[ASSIGNED TASK]: Restate, word for word, the lines from the opening line of the data through the line containing "Method: DFT PBE, scalar-relativistic, plane", both included, and nothing else.

[DATA FOR REVIEW]:
——————

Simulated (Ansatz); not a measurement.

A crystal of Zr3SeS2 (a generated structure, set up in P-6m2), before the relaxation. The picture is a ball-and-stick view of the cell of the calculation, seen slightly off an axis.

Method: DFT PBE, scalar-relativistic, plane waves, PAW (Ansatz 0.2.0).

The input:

——————

[TASK RESULT]:
Simulated (Ansatz); not a measurement.

A crystal of Zr3SeS2 (a generated structure, set up in P-6m2), before the relaxation. The picture is a ball-and-stick view of the cell of the calculation, seen slightly off an axis.

Method: DFT PBE, scalar-relativistic, plane waves, PAW (Ansatz 0.2.0).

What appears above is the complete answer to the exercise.